* **EXERCISE**
Write out the lines from the top of the material through the line with "LaRu2Si2 was relaxed", exactly and with nothing added.

####

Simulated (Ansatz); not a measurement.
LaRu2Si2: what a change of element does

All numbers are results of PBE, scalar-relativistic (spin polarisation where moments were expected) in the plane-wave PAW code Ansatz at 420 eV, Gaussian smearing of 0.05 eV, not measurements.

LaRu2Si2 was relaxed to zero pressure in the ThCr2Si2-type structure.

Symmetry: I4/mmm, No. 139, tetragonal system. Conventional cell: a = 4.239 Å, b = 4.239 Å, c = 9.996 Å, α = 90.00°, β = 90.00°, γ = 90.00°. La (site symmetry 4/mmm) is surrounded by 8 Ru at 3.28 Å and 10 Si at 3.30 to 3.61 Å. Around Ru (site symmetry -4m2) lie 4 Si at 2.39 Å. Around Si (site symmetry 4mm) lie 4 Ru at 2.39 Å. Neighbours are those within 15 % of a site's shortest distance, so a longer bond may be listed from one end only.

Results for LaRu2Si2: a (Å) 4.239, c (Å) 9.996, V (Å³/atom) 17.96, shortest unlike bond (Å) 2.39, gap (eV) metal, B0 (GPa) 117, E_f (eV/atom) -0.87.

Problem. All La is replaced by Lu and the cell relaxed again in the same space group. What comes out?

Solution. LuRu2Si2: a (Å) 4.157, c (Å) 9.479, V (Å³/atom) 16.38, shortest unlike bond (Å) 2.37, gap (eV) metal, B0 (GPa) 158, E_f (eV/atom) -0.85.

####

* **YOUR SOLUTION**
Simulated (Ansatz); not a measurement.
LaRu2Si2: what a change of element does

All numbers are results of PBE, scalar-relativistic (spin polarisation where moments were expected) in the plane-wave PAW code Ansatz at 420 eV, Gaussian smearing of 0.05 eV, not measurements.

LaRu2Si2 was relaxed to zero pressure in the ThCr2Si2-type structure.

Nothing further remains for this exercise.